__RECORD SET__
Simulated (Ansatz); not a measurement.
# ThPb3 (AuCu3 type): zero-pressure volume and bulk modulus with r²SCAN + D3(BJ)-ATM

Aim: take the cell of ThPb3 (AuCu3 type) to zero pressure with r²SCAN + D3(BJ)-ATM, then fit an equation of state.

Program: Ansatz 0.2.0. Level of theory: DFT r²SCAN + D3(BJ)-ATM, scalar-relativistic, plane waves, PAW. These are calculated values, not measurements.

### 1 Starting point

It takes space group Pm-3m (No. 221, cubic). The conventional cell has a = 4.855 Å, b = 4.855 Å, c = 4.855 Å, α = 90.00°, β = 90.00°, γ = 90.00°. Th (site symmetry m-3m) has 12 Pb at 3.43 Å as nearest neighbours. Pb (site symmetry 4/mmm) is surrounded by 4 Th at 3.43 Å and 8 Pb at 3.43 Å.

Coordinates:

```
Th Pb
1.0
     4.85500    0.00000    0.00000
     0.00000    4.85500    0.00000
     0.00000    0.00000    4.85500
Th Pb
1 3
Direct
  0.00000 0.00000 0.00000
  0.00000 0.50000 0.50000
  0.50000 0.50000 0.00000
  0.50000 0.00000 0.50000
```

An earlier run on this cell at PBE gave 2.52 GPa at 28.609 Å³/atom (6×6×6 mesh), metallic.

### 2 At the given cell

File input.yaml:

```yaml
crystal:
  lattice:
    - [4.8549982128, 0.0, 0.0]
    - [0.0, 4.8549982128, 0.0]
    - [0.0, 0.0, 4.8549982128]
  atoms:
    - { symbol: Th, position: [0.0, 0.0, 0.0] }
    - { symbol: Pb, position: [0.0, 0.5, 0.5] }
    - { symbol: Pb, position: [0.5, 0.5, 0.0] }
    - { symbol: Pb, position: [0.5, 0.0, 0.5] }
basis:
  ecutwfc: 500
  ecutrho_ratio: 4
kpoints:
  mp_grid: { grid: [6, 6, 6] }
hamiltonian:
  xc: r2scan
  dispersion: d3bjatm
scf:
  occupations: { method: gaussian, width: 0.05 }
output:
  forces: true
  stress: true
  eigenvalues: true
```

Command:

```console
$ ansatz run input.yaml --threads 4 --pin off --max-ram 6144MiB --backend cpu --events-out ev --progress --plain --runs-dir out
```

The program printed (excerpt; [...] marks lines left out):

__REQUIREMENT__
What you return should be the lines from the start of the data through the line with "Aim: take the", quoted exactly and nothing more.

__EXPECTED ANSWER__
Simulated (Ansatz); not a measurement.
# ThPb3 (AuCu3 type): zero-pressure volume and bulk modulus with r²SCAN + D3(BJ)-ATM

Aim: take the cell of ThPb3 (AuCu3 type) to zero pressure with r²SCAN + D3(BJ)-ATM, then fit an equation of state.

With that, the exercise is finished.